(Recorded data)

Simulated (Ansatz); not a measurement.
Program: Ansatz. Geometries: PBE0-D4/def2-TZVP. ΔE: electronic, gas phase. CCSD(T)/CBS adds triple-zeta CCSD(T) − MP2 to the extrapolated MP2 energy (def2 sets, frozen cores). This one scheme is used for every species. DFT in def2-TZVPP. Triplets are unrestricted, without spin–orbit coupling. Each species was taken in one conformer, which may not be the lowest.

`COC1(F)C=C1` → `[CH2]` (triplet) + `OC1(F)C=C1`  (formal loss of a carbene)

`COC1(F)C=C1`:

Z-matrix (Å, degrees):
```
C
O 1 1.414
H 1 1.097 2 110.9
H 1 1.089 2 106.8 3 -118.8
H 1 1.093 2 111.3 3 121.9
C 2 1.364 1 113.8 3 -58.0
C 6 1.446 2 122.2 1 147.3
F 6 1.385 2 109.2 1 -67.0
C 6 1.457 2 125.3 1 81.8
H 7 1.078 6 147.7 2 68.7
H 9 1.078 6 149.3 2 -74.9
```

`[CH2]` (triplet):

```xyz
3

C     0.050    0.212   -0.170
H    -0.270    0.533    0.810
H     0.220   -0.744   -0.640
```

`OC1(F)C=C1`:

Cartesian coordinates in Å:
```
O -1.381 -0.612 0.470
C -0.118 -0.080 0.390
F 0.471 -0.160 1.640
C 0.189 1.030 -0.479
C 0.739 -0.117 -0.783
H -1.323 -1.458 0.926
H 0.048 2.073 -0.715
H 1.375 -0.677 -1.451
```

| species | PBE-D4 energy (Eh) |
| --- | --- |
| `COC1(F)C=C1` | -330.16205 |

(End Recorded data)

* [Assigned task]: All that belongs in the answer is an exact copy of the lines from the start of the records above through the line with "Program: Ansatz. Geometries: PBE0-D4/def2-TZVP.".

* [Result]:
Simulated (Ansatz); not a measurement.
Program: Ansatz. Geometries: PBE0-D4/def2-TZVP. ΔE: electronic, gas phase. CCSD(T)/CBS adds triple-zeta CCSD(T) − MP2 to the extrapolated MP2 energy (def2 sets, frozen cores). This one scheme is used for every species. DFT in def2-TZVPP. Triplets are unrestricted, without spin–orbit coupling. Each species was taken in one conformer, which may not be the lowest.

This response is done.